■ **Entries shown**
+++

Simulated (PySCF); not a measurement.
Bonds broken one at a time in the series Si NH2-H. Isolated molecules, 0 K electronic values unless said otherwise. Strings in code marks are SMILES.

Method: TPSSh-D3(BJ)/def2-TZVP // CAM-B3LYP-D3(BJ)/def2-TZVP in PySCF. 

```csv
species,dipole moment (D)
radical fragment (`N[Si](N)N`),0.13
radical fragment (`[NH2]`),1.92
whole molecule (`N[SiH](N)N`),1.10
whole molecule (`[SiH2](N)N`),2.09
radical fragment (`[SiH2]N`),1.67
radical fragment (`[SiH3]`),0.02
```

+++

■ **Work instruction**
Please copy only the lines between the first line of the entries and the line with "Method: TPSSh-D3(BJ)/def2-TZVP //", keeping those two end lines as well, exactly as written.

■ **Result**
Simulated (PySCF); not a measurement.
Bonds broken one at a time in the series Si NH2-H. Isolated molecules, 0 K electronic values unless said otherwise. Strings in code marks are SMILES.

Method: TPSSh-D3(BJ)/def2-TZVP // CAM-B3LYP-D3(BJ)/def2-TZVP in PySCF. 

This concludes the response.